◇ ◇ ◇ ◇ ◇

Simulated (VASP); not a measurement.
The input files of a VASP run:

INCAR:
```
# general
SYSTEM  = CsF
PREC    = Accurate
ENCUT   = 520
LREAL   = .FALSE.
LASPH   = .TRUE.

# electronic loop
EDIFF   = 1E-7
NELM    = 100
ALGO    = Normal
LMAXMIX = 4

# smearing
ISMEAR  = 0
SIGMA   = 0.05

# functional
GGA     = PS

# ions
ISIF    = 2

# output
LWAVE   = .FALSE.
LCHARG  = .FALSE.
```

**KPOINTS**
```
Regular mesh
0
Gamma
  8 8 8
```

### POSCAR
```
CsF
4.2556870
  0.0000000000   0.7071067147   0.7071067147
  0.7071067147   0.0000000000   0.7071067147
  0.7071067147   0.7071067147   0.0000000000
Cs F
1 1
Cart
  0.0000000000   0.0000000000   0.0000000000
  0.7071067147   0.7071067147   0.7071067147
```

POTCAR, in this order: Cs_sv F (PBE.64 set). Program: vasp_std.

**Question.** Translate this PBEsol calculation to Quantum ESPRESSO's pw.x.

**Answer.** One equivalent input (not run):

◇ ◇ ◇ ◇ ◇

Assignment
When you reach the line that contains "Quantum ESPRESSO's pw.x.", stop; output it and every line before it from the start of the data, exactly as written.

Response
Simulated (VASP); not a measurement.
The input files of a VASP run:

INCAR:
```
# general
SYSTEM  = CsF
PREC    = Accurate
ENCUT   = 520
LREAL   = .FALSE.
LASPH   = .TRUE.

# electronic loop
EDIFF   = 1E-7
NELM    = 100
ALGO    = Normal
LMAXMIX = 4

# smearing
ISMEAR  = 0
SIGMA   = 0.05

# functional
GGA     = PS

# ions
ISIF    = 2

# output
LWAVE   = .FALSE.
LCHARG  = .FALSE.
```

**KPOINTS**
```
Regular mesh
0
Gamma
  8 8 8
```

### POSCAR
```
CsF
4.2556870
  0.0000000000   0.7071067147   0.7071067147
  0.7071067147   0.0000000000   0.7071067147
  0.7071067147   0.7071067147   0.0000000000
Cs F
1 1
Cart
  0.0000000000   0.0000000000   0.0000000000
  0.7071067147   0.7071067147   0.7071067147
```

POTCAR, in this order: Cs_sv F (PBE.64 set). Program: vasp_std.

**Question.** Translate this PBEsol calculation to Quantum ESPRESSO's pw.x.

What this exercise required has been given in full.